___
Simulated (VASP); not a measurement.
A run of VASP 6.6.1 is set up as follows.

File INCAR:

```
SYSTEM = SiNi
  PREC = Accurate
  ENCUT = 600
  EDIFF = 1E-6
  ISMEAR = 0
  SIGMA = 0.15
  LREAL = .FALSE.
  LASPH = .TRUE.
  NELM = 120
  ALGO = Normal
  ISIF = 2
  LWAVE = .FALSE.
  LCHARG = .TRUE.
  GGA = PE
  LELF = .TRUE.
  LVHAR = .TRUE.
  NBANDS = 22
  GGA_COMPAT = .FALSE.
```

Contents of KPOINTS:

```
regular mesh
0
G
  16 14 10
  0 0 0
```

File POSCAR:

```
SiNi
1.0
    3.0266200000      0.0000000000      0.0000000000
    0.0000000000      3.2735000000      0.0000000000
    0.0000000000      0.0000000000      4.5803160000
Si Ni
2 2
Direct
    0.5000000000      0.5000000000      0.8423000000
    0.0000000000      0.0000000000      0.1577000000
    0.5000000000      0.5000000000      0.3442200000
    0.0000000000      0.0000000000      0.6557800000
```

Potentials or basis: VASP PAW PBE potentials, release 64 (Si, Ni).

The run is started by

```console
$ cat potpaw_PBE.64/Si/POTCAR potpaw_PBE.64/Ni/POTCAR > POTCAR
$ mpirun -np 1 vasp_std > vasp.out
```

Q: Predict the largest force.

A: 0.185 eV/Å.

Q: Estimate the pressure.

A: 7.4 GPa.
___

◆ Assignment: Set the entries down again precisely as they were given.

◆ Task output:
Simulated (VASP); not a measurement.
A run of VASP 6.6.1 is set up as follows.

File INCAR:

```
SYSTEM = SiNi
  PREC = Accurate
  ENCUT = 600
  EDIFF = 1E-6
  ISMEAR = 0
  SIGMA = 0.15
  LREAL = .FALSE.
  LASPH = .TRUE.
  NELM = 120
  ALGO = Normal
  ISIF = 2
  LWAVE = .FALSE.
  LCHARG = .TRUE.
  GGA = PE
  LELF = .TRUE.
  LVHAR = .TRUE.
  NBANDS = 22
  GGA_COMPAT = .FALSE.
```

Contents of KPOINTS:

```
regular mesh
0
G
  16 14 10
  0 0 0
```

File POSCAR:

```
SiNi
1.0
    3.0266200000      0.0000000000      0.0000000000
    0.0000000000      3.2735000000      0.0000000000
    0.0000000000      0.0000000000      4.5803160000
Si Ni
2 2
Direct
    0.5000000000      0.5000000000      0.8423000000
    0.0000000000      0.0000000000      0.1577000000
    0.5000000000      0.5000000000      0.3442200000
    0.0000000000      0.0000000000      0.6557800000
```

Potentials or basis: VASP PAW PBE potentials, release 64 (Si, Ni).

The run is started by

```console
$ cat potpaw_PBE.64/Si/POTCAR potpaw_PBE.64/Ni/POTCAR > POTCAR
$ mpirun -np 1 vasp_std > vasp.out
```

Q: Predict the largest force.

A: 0.185 eV/Å.

Q: Estimate the pressure.

A: 7.4 GPa.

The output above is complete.